========================

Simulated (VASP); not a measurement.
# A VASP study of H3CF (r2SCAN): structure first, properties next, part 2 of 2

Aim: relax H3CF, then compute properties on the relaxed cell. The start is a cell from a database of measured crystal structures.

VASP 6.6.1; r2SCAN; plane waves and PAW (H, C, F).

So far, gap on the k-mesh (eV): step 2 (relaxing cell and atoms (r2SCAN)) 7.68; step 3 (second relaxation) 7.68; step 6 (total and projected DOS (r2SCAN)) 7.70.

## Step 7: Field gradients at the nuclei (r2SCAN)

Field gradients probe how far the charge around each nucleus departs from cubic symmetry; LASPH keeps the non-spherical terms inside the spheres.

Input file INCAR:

========================

Assignment: What this task asks for is an exact copy of the material above.

Expected answer:
Simulated (VASP); not a measurement.
# A VASP study of H3CF (r2SCAN): structure first, properties next, part 2 of 2

Aim: relax H3CF, then compute properties on the relaxed cell. The start is a cell from a database of measured crystal structures.

VASP 6.6.1; r2SCAN; plane waves and PAW (H, C, F).

So far, gap on the k-mesh (eV): step 2 (relaxing cell and atoms (r2SCAN)) 7.68; step 3 (second relaxation) 7.68; step 6 (total and projected DOS (r2SCAN)) 7.70.

## Step 7: Field gradients at the nuclei (r2SCAN)

Field gradients probe how far the charge around each nucleus departs from cubic symmetry; LASPH keeps the non-spherical terms inside the spheres.

Input file INCAR:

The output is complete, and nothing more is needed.